:: Task item ::
Retype the data below in full, keeping every character as it is.

** Opening Provided records block **

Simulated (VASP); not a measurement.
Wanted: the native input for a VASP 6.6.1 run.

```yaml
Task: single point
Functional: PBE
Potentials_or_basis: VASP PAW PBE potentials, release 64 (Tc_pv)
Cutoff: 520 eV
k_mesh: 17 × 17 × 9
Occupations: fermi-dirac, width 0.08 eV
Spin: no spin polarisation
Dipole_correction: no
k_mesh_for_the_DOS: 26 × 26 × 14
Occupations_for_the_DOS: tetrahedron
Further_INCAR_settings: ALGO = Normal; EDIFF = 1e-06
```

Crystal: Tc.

** Closing Provided records block **

:: Problem solution ::
Simulated (VASP); not a measurement.
Wanted: the native input for a VASP 6.6.1 run.

```yaml
Task: single point
Functional: PBE
Potentials_or_basis: VASP PAW PBE potentials, release 64 (Tc_pv)
Cutoff: 520 eV
k_mesh: 17 × 17 × 9
Occupations: fermi-dirac, width 0.08 eV
Spin: no spin polarisation
Dipole_correction: no
k_mesh_for_the_DOS: 26 × 26 × 14
Occupations_for_the_DOS: tetrahedron
Further_INCAR_settings: ALGO = Normal; EDIFF = 1e-06
```

Crystal: Tc.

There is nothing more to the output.